### Information given
********

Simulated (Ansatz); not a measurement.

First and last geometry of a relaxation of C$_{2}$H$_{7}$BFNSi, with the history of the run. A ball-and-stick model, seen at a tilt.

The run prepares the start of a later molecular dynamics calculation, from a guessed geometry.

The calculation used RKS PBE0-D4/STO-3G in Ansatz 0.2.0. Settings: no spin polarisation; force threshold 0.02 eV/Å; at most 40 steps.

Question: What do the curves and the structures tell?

********

### Work item
Your answer must be the full listing above, reproduced exactly.

### Answer area
Simulated (Ansatz); not a measurement.

First and last geometry of a relaxation of C$_{2}$H$_{7}$BFNSi, with the history of the run. A ball-and-stick model, seen at a tilt.

The run prepares the start of a later molecular dynamics calculation, from a guessed geometry.

The calculation used RKS PBE0-D4/STO-3G in Ansatz 0.2.0. Settings: no spin polarisation; force threshold 0.02 eV/Å; at most 40 steps.

Question: What do the curves and the structures tell?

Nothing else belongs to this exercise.